GIVEN DATA Start Marker

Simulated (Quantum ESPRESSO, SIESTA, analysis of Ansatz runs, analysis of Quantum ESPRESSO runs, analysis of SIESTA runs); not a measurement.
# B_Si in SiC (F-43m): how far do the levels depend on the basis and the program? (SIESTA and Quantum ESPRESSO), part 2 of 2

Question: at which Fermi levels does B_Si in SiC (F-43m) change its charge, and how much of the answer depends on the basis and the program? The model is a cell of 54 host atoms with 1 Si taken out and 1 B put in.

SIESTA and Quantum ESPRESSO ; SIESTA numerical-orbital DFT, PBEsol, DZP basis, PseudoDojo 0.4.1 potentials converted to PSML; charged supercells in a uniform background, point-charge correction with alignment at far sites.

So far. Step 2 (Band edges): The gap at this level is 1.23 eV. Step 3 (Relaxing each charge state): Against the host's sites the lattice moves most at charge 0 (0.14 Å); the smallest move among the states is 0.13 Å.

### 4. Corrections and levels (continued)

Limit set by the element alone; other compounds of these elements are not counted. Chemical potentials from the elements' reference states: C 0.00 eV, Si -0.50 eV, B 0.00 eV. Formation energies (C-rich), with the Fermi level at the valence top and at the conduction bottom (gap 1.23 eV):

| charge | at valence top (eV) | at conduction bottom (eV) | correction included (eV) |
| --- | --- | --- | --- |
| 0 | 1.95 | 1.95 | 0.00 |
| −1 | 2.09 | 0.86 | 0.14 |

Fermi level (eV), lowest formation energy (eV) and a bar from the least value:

GIVEN DATA End Marker

- [REQUIRED ACTION]
As the answer, set down only the lines from the data above between the one holding "Question: at which" and the one holding "### 4. Corrections and levels (continued)", inclusive, exactly as they read.

- [RESPONSE AREA]
Question: at which Fermi levels does B_Si in SiC (F-43m) change its charge, and how much of the answer depends on the basis and the program? The model is a cell of 54 host atoms with 1 Si taken out and 1 B put in.

SIESTA and Quantum ESPRESSO ; SIESTA numerical-orbital DFT, PBEsol, DZP basis, PseudoDojo 0.4.1 potentials converted to PSML; charged supercells in a uniform background, point-charge correction with alignment at far sites.

So far. Step 2 (Band edges): The gap at this level is 1.23 eV. Step 3 (Relaxing each charge state): Against the host's sites the lattice moves most at charge 0 (0.14 Å); the smallest move among the states is 0.13 Å.

### 4. Corrections and levels (continued)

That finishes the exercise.